Write out the full listing again, exactly as it stands.

+++

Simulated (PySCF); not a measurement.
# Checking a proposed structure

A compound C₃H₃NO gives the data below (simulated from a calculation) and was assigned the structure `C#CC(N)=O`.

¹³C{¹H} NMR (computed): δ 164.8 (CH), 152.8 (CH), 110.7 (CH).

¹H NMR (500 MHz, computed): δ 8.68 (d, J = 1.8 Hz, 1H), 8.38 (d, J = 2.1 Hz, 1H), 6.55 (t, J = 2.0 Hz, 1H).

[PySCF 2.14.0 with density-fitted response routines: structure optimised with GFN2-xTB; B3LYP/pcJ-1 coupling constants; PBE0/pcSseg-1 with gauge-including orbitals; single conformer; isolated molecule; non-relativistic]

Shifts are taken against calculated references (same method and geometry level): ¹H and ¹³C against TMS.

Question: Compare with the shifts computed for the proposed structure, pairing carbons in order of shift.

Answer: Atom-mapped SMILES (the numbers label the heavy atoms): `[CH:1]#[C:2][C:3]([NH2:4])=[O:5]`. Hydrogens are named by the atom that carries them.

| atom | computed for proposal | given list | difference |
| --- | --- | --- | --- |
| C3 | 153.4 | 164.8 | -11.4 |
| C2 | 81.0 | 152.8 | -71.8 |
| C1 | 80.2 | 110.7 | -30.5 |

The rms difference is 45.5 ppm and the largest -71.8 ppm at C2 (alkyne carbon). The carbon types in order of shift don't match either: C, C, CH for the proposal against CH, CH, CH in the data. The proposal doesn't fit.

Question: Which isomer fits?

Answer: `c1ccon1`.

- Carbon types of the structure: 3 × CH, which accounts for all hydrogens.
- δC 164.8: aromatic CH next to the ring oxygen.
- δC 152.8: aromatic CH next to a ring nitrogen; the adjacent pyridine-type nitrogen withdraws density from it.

+++

-- EXERCISE SOLUTION --
Simulated (PySCF); not a measurement.
# Checking a proposed structure

A compound C₃H₃NO gives the data below (simulated from a calculation) and was assigned the structure `C#CC(N)=O`.

¹³C{¹H} NMR (computed): δ 164.8 (CH), 152.8 (CH), 110.7 (CH).

¹H NMR (500 MHz, computed): δ 8.68 (d, J = 1.8 Hz, 1H), 8.38 (d, J = 2.1 Hz, 1H), 6.55 (t, J = 2.0 Hz, 1H).

[PySCF 2.14.0 with density-fitted response routines: structure optimised with GFN2-xTB; B3LYP/pcJ-1 coupling constants; PBE0/pcSseg-1 with gauge-including orbitals; single conformer; isolated molecule; non-relativistic]

Shifts are taken against calculated references (same method and geometry level): ¹H and ¹³C against TMS.

Question: Compare with the shifts computed for the proposed structure, pairing carbons in order of shift.

Answer: Atom-mapped SMILES (the numbers label the heavy atoms): `[CH:1]#[C:2][C:3]([NH2:4])=[O:5]`. Hydrogens are named by the atom that carries them.

| atom | computed for proposal | given list | difference |
| --- | --- | --- | --- |
| C3 | 153.4 | 164.8 | -11.4 |
| C2 | 81.0 | 152.8 | -71.8 |
| C1 | 80.2 | 110.7 | -30.5 |

The rms difference is 45.5 ppm and the largest -71.8 ppm at C2 (alkyne carbon). The carbon types in order of shift don't match either: C, C, CH for the proposal against CH, CH, CH in the data. The proposal doesn't fit.

Question: Which isomer fits?

Answer: `c1ccon1`.

- Carbon types of the structure: 3 × CH, which accounts for all hydrogens.
- δC 164.8: aromatic CH next to the ring oxygen.
- δC 152.8: aromatic CH next to a ring nitrogen; the adjacent pyridine-type nitrogen withdraws density from it.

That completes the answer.